§ Work order:
Among the entries below, find the line with "The calculation is run with tblite 0.8.0.", then quote it and each following line up to and including the line with "## 1. The system as given", and nothing else.

--- START ---
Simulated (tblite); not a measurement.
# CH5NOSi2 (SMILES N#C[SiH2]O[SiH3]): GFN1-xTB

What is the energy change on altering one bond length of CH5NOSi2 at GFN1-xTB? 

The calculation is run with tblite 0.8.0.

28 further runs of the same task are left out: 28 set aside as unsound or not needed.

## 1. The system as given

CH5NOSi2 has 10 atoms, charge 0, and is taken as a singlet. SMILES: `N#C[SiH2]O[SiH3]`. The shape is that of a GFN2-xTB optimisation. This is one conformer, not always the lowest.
--- END ---

§ Your response:
The calculation is run with tblite 0.8.0.

28 further runs of the same task are left out: 28 set aside as unsound or not needed.

## 1. The system as given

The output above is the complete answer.